THE DATA section start
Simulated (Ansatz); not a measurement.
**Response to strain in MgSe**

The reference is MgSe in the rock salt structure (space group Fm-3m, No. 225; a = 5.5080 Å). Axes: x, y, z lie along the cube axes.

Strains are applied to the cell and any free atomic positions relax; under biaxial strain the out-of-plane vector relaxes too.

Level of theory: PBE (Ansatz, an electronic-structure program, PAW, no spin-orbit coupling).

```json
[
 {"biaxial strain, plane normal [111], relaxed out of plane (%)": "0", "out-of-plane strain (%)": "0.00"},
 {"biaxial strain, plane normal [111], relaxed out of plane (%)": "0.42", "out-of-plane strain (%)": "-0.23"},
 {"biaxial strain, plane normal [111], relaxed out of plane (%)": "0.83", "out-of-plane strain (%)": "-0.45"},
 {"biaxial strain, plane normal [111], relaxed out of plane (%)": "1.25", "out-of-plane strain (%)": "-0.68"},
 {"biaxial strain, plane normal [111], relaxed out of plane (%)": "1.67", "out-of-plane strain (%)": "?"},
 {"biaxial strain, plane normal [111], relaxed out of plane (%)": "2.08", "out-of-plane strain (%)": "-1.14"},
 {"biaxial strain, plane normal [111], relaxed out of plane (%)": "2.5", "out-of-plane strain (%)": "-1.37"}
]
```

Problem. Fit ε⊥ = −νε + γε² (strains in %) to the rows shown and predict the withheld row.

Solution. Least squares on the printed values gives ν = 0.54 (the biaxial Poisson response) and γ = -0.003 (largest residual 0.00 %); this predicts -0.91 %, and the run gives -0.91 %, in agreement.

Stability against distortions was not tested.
THE DATA section end

» REQUIREMENT: Your output should be the listing's lines, exact and complete, from its first line to the line that contains "The reference is", inclusive.

» EXERCISE RESPONSE:
Simulated (Ansatz); not a measurement.
**Response to strain in MgSe**

The reference is MgSe in the rock salt structure (space group Fm-3m, No. 225; a = 5.5080 Å). Axes: x, y, z lie along the cube axes.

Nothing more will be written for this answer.